*Activity*: Please repeat the listing exactly, starting at its first line and stopping after the line that contains "# O6Sc2Pt2, LDA: a".

*Supplied entries*:
----------------
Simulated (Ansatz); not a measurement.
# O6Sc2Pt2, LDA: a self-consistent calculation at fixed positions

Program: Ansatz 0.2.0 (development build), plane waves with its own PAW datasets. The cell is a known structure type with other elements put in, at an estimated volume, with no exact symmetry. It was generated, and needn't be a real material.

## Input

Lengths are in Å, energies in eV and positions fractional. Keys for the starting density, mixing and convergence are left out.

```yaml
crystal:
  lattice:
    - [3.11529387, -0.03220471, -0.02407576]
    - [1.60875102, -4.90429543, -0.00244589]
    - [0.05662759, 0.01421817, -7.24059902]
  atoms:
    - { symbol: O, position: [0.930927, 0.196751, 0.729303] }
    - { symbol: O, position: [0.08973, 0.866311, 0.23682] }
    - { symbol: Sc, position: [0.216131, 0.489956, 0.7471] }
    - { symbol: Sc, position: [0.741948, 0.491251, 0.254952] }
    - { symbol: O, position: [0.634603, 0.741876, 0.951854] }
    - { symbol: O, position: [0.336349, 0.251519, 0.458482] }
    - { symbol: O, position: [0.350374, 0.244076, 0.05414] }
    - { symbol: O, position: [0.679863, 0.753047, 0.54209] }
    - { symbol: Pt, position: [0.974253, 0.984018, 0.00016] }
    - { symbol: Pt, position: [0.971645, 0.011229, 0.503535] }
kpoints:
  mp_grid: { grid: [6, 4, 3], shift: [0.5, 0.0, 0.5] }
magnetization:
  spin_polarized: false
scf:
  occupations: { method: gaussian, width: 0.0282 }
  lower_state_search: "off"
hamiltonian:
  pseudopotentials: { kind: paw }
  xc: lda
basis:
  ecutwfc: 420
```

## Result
----------------

*Response*:
Simulated (Ansatz); not a measurement.
# O6Sc2Pt2, LDA: a self-consistent calculation at fixed positions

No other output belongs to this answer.